-- Requirement --
Copy exactly the lines of the records below, and only those lines, beginning with the line that contains "A script is" and ending with the line that contains "## (2) The code".

-- Records supplied --
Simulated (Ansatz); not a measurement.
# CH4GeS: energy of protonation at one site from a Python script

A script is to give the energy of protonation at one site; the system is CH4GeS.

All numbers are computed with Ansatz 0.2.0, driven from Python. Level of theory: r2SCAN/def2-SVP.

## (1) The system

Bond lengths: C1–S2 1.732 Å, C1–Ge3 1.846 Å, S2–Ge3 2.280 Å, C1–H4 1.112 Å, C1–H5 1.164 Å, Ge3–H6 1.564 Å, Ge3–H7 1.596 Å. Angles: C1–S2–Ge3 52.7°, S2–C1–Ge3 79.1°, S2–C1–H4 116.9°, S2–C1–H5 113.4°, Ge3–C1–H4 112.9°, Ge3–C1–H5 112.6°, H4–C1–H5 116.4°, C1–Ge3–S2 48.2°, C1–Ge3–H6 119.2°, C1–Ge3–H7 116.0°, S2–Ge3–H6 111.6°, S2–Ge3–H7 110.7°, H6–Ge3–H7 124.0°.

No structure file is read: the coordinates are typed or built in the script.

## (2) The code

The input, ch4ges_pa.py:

-- Problem solution --
A script is to give the energy of protonation at one site; the system is CH4GeS.

All numbers are computed with Ansatz 0.2.0, driven from Python. Level of theory: r2SCAN/def2-SVP.

## (1) The system

Bond lengths: C1–S2 1.732 Å, C1–Ge3 1.846 Å, S2–Ge3 2.280 Å, C1–H4 1.112 Å, C1–H5 1.164 Å, Ge3–H6 1.564 Å, Ge3–H7 1.596 Å. Angles: C1–S2–Ge3 52.7°, S2–C1–Ge3 79.1°, S2–C1–H4 116.9°, S2–C1–H5 113.4°, Ge3–C1–H4 112.9°, Ge3–C1–H5 112.6°, H4–C1–H5 116.4°, C1–Ge3–S2 48.2°, C1–Ge3–H6 119.2°, C1–Ge3–H7 116.0°, S2–Ge3–H6 111.6°, S2–Ge3–H7 110.7°, H6–Ge3–H7 124.0°.

No structure file is read: the coordinates are typed or built in the script.

## (2) The code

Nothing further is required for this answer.